--------

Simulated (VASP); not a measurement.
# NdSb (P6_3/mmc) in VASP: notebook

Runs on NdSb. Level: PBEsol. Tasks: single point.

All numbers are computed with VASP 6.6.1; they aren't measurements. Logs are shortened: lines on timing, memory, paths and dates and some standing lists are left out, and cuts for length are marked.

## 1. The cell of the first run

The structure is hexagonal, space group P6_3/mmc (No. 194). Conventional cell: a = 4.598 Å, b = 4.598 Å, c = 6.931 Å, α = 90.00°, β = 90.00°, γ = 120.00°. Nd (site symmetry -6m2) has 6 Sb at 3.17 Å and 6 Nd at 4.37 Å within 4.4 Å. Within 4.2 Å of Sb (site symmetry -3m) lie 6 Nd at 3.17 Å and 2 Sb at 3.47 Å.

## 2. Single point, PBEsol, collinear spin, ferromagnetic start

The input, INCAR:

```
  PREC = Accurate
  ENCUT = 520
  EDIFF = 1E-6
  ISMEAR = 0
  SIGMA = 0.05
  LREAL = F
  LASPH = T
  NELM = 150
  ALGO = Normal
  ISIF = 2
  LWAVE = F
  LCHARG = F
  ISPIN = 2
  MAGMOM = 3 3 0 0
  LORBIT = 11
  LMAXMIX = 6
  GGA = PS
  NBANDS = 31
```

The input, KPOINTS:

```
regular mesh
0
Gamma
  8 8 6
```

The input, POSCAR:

--------

■ **WORK REQUEST**
Look through the material above and print exactly the lines from the one containing "Runs on NdSb." to the one containing "All numbers are", both included, and nothing more.

■ **PROBLEM SOLUTION**
Runs on NdSb. Level: PBEsol. Tasks: single point.

All numbers are computed with VASP 6.6.1; they aren't measurements. Logs are shortened: lines on timing, memory, paths and dates and some standing lists are left out, and cuts for length are marked.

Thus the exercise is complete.